Provided records:
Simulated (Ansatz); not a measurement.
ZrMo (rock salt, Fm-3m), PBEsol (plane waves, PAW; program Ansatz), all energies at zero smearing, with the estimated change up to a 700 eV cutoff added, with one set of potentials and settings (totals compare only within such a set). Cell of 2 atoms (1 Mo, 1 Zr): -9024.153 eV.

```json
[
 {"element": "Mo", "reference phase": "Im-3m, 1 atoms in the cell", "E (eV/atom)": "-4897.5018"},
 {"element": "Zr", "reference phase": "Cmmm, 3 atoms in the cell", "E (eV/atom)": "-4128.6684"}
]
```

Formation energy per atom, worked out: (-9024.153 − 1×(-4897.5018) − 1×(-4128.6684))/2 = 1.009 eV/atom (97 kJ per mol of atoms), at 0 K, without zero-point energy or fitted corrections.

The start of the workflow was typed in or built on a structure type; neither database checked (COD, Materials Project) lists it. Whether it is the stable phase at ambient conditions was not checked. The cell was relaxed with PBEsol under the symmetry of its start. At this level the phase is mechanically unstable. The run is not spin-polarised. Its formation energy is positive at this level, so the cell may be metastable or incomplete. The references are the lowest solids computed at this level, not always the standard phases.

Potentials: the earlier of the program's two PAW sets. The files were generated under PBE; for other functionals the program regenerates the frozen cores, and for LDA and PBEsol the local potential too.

Exercise: Retype exactly the lines above, from the one with "ZrMo (rock salt, Fm-3m), PBEsol" through the one with "The start of", inclusive.

Task result:
ZrMo (rock salt, Fm-3m), PBEsol (plane waves, PAW; program Ansatz), all energies at zero smearing, with the estimated change up to a 700 eV cutoff added, with one set of potentials and settings (totals compare only within such a set). Cell of 2 atoms (1 Mo, 1 Zr): -9024.153 eV.

```json
[
 {"element": "Mo", "reference phase": "Im-3m, 1 atoms in the cell", "E (eV/atom)": "-4897.5018"},
 {"element": "Zr", "reference phase": "Cmmm, 3 atoms in the cell", "E (eV/atom)": "-4128.6684"}
]
```

Formation energy per atom, worked out: (-9024.153 − 1×(-4897.5018) − 1×(-4128.6684))/2 = 1.009 eV/atom (97 kJ per mol of atoms), at 0 K, without zero-point energy or fitted corrections.

The start of the workflow was typed in or built on a structure type; neither database checked (COD, Materials Project) lists it. Whether it is the stable phase at ambient conditions was not checked. The cell was relaxed with PBEsol under the symmetry of its start. At this level the phase is mechanically unstable. The run is not spin-polarised. Its formation energy is positive at this level, so the cell may be metastable or incomplete. The references are the lowest solids computed at this level, not always the standard phases.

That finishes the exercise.